### TASK ITEM:
Give back exactly the lines of the material below, starting with the line with "Program: Ansatz 0.2.0." and going on through the line with "system as given**".

### DATA SECTION:
= = = = =

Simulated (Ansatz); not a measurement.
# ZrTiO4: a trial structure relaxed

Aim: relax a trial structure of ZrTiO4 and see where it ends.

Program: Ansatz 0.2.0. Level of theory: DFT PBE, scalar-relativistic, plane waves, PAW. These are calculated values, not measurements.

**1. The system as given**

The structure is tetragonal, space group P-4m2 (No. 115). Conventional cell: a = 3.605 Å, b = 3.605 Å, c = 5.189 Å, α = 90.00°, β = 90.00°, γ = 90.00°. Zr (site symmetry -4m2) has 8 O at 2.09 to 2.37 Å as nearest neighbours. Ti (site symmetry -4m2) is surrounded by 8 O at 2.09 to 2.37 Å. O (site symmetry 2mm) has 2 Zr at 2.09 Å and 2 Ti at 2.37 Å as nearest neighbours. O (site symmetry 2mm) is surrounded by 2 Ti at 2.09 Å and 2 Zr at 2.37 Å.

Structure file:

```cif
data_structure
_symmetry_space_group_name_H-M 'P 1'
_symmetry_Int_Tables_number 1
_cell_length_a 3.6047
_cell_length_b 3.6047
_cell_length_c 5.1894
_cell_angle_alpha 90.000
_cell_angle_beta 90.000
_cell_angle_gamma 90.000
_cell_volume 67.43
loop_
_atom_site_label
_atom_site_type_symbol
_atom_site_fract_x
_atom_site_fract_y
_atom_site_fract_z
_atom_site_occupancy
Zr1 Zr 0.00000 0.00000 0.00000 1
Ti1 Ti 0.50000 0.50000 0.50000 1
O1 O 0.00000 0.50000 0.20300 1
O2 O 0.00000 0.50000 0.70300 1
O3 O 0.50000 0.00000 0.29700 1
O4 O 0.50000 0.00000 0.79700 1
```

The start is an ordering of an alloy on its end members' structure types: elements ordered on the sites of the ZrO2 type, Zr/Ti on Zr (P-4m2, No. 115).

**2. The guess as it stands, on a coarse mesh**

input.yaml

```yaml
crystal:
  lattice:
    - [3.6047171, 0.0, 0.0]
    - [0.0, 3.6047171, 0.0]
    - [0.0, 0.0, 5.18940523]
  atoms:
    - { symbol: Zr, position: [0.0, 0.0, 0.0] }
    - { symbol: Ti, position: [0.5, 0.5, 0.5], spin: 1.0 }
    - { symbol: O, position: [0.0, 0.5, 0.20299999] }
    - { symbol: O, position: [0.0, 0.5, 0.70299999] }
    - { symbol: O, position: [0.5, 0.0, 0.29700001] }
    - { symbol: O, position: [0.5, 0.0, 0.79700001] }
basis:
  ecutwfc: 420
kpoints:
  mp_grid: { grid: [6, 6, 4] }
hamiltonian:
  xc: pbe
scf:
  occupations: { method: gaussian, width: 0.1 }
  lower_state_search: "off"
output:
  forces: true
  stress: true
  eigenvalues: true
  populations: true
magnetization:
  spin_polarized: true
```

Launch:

= = = = =

### EXPECTED ANSWER:
Program: Ansatz 0.2.0. Level of theory: DFT PBE, scalar-relativistic, plane waves, PAW. These are calculated values, not measurements.

**1. The system as given**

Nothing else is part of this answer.